*Work item*: Reproduce each line from the first in the data through the line that contains "Functional | PBE |" exactly; give nothing else.

*Data shown*:
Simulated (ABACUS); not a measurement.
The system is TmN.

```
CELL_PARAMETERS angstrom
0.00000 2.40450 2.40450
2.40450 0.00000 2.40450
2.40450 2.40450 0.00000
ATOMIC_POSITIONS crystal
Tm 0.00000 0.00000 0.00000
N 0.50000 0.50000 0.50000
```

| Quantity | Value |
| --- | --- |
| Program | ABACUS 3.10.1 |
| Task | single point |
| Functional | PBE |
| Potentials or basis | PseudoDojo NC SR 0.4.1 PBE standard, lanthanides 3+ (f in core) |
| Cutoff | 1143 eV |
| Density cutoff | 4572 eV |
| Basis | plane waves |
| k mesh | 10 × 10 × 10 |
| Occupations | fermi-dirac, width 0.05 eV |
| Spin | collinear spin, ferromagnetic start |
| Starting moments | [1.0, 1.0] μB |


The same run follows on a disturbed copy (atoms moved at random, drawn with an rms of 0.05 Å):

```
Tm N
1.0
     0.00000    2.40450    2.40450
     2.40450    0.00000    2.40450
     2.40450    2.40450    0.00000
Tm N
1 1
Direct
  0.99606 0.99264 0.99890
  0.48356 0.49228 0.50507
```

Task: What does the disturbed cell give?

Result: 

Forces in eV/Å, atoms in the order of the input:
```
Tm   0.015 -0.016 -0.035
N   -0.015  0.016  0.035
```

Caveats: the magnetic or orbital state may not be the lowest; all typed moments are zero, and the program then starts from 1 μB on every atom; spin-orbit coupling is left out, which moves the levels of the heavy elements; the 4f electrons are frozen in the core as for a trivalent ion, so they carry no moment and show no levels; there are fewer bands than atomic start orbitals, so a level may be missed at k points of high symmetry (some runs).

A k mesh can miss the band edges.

*Response box*:
Simulated (ABACUS); not a measurement.
The system is TmN.

```
CELL_PARAMETERS angstrom
0.00000 2.40450 2.40450
2.40450 0.00000 2.40450
2.40450 2.40450 0.00000
ATOMIC_POSITIONS crystal
Tm 0.00000 0.00000 0.00000
N 0.50000 0.50000 0.50000
```

| Quantity | Value |
| --- | --- |
| Program | ABACUS 3.10.1 |
| Task | single point |
| Functional | PBE |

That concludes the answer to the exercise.